**INFORMATION GIVEN:**
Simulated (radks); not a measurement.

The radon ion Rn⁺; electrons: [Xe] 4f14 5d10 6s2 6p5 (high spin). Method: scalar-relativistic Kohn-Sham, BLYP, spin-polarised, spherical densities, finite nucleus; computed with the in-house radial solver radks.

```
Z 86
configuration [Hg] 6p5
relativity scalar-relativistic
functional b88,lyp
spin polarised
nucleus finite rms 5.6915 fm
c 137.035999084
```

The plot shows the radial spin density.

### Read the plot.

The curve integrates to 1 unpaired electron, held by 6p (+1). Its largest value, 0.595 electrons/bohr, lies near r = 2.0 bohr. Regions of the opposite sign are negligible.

**WORK ORDER:**
Each line of the listing is to be reproduced verbatim.

**WRITTEN ANSWER:**
Simulated (radks); not a measurement.

The radon ion Rn⁺; electrons: [Xe] 4f14 5d10 6s2 6p5 (high spin). Method: scalar-relativistic Kohn-Sham, BLYP, spin-polarised, spherical densities, finite nucleus; computed with the in-house radial solver radks.

```
Z 86
configuration [Hg] 6p5
relativity scalar-relativistic
functional b88,lyp
spin polarised
nucleus finite rms 5.6915 fm
c 137.035999084
```

The plot shows the radial spin density.

### Read the plot.

The curve integrates to 1 unpaired electron, held by 6p (+1). Its largest value, 0.595 electrons/bohr, lies near r = 2.0 bohr. Regions of the opposite sign are negligible.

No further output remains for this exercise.